=== Work request ===
Copy the lines exactly as they appear, starting with the first line of the records and ending with the line that contains "### Step 2. Running it".

---------- The data ----------

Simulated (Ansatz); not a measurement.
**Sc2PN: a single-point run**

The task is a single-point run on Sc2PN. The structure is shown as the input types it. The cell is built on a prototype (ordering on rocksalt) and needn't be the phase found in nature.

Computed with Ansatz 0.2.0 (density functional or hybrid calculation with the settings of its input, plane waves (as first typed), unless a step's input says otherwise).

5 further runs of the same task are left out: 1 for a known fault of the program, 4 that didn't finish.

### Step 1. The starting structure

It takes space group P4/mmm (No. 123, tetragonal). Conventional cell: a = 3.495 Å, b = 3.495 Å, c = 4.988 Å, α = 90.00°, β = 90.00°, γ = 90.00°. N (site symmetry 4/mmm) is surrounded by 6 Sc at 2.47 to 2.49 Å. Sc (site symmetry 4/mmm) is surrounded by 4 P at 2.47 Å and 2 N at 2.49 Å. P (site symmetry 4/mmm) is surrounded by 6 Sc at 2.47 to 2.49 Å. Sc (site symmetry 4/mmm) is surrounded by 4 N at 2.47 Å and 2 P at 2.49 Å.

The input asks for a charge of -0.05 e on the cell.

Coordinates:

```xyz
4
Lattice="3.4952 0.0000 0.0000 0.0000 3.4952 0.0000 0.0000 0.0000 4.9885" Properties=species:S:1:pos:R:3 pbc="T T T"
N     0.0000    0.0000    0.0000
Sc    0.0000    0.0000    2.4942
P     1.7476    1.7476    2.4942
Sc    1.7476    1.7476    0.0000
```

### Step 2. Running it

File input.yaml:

----------

=== Written solution ===
Simulated (Ansatz); not a measurement.
**Sc2PN: a single-point run**

The task is a single-point run on Sc2PN. The structure is shown as the input types it. The cell is built on a prototype (ordering on rocksalt) and needn't be the phase found in nature.

Computed with Ansatz 0.2.0 (density functional or hybrid calculation with the settings of its input, plane waves (as first typed), unless a step's input says otherwise).

5 further runs of the same task are left out: 1 for a known fault of the program, 4 that didn't finish.

### Step 1. The starting structure

It takes space group P4/mmm (No. 123, tetragonal). Conventional cell: a = 3.495 Å, b = 3.495 Å, c = 4.988 Å, α = 90.00°, β = 90.00°, γ = 90.00°. N (site symmetry 4/mmm) is surrounded by 6 Sc at 2.47 to 2.49 Å. Sc (site symmetry 4/mmm) is surrounded by 4 P at 2.47 Å and 2 N at 2.49 Å. P (site symmetry 4/mmm) is surrounded by 6 Sc at 2.47 to 2.49 Å. Sc (site symmetry 4/mmm) is surrounded by 4 N at 2.47 Å and 2 P at 2.49 Å.

The input asks for a charge of -0.05 e on the cell.

Coordinates:

```xyz
4
Lattice="3.4952 0.0000 0.0000 0.0000 3.4952 0.0000 0.0000 0.0000 4.9885" Properties=species:S:1:pos:R:3 pbc="T T T"
N     0.0000    0.0000    0.0000
Sc    0.0000    0.0000    2.4942
P     1.7476    1.7476    2.4942
Sc    1.7476    1.7476    0.0000
```

### Step 2. Running it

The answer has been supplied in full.